Required action:
Can you restate the lines of the entries below, word for word, from the first one through the line that includes "# Ba3In2O6, a"?

:::

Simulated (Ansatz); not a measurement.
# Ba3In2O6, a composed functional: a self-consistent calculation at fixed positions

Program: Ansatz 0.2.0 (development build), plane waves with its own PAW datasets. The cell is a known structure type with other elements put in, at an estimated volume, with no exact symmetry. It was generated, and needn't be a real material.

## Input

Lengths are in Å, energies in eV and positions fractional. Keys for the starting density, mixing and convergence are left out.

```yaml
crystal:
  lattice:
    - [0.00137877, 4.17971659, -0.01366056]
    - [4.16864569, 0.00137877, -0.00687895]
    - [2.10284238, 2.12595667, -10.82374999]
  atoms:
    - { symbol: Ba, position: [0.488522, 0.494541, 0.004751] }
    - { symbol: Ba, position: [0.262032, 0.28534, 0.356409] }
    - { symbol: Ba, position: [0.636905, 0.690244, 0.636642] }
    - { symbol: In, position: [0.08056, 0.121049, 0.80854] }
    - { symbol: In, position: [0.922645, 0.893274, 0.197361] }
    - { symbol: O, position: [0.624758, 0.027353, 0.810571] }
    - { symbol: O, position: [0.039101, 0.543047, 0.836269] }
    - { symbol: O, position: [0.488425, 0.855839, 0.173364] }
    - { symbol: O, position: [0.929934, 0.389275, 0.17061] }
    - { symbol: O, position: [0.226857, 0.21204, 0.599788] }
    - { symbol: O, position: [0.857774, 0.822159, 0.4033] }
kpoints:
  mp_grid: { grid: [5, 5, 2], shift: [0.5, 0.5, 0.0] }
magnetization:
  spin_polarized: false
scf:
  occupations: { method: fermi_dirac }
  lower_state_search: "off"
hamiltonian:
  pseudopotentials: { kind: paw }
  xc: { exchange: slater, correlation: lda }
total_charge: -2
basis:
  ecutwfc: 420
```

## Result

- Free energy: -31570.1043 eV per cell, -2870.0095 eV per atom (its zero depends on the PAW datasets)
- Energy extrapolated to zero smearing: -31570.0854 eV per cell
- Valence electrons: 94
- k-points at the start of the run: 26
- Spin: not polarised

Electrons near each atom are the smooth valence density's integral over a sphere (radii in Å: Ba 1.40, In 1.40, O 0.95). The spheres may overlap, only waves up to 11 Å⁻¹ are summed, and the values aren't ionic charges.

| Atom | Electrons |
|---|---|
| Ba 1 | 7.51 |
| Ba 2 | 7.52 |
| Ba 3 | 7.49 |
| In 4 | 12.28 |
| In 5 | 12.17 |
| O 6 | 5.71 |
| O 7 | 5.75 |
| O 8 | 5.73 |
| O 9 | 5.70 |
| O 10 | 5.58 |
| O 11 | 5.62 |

:::

Response area:
Simulated (Ansatz); not a measurement.
# Ba3In2O6, a composed functional: a self-consistent calculation at fixed positions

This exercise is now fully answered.